Return only what lies between the first line of the entries and the line containing "Defect migration in", both lines included.

:: Data under study ::
────────────────────

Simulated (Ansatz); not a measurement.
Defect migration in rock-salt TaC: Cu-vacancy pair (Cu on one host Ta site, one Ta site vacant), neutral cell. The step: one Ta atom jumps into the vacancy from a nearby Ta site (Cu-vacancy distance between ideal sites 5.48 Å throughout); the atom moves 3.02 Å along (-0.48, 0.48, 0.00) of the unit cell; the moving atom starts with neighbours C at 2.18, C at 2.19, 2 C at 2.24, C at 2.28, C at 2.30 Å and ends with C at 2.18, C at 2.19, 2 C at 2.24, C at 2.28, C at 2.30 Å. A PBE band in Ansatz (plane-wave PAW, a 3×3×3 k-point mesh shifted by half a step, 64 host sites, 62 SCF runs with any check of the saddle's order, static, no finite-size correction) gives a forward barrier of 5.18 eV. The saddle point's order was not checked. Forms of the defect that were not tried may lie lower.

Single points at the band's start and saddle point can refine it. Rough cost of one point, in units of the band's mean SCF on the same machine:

────────────────────

:: Solution ::
Simulated (Ansatz); not a measurement.
Defect migration in rock-salt TaC: Cu-vacancy pair (Cu on one host Ta site, one Ta site vacant), neutral cell. The step: one Ta atom jumps into the vacancy from a nearby Ta site (Cu-vacancy distance between ideal sites 5.48 Å throughout); the atom moves 3.02 Å along (-0.48, 0.48, 0.00) of the unit cell; the moving atom starts with neighbours C at 2.18, C at 2.19, 2 C at 2.24, C at 2.28, C at 2.30 Å and ends with C at 2.18, C at 2.19, 2 C at 2.24, C at 2.28, C at 2.30 Å. A PBE band in Ansatz (plane-wave PAW, a 3×3×3 k-point mesh shifted by half a step, 64 host sites, 62 SCF runs with any check of the saddle's order, static, no finite-size correction) gives a forward barrier of 5.18 eV. The saddle point's order was not checked. Forms of the defect that were not tried may lie lower.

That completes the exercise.